[Opening Records supplied section]
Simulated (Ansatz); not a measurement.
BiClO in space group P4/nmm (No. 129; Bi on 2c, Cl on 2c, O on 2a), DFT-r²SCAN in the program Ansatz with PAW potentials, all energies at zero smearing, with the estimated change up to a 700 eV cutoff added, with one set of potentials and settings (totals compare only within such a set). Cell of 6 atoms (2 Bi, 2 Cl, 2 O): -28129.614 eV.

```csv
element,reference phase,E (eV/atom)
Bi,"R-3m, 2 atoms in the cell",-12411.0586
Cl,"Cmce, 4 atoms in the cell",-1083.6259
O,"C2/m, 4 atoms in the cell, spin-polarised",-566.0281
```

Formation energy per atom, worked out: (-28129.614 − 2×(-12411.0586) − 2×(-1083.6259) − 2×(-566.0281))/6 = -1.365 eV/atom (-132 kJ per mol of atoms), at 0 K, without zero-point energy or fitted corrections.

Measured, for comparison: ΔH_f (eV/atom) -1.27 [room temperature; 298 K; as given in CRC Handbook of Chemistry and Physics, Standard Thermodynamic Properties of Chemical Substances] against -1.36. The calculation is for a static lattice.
[Closing Records supplied section]

Start at the first line of the material and transcribe each line exactly, stopping once the line containing "Formation energy per" has been written.

◆ **Result**
Simulated (Ansatz); not a measurement.
BiClO in space group P4/nmm (No. 129; Bi on 2c, Cl on 2c, O on 2a), DFT-r²SCAN in the program Ansatz with PAW potentials, all energies at zero smearing, with the estimated change up to a 700 eV cutoff added, with one set of potentials and settings (totals compare only within such a set). Cell of 6 atoms (2 Bi, 2 Cl, 2 O): -28129.614 eV.

```csv
element,reference phase,E (eV/atom)
Bi,"R-3m, 2 atoms in the cell",-12411.0586
Cl,"Cmce, 4 atoms in the cell",-1083.6259
O,"C2/m, 4 atoms in the cell, spin-polarised",-566.0281
```

Formation energy per atom, worked out: (-28129.614 − 2×(-12411.0586) − 2×(-1083.6259) − 2×(-566.0281))/6 = -1.365 eV/atom (-132 kJ per mol of atoms), at 0 K, without zero-point energy or fitted corrections.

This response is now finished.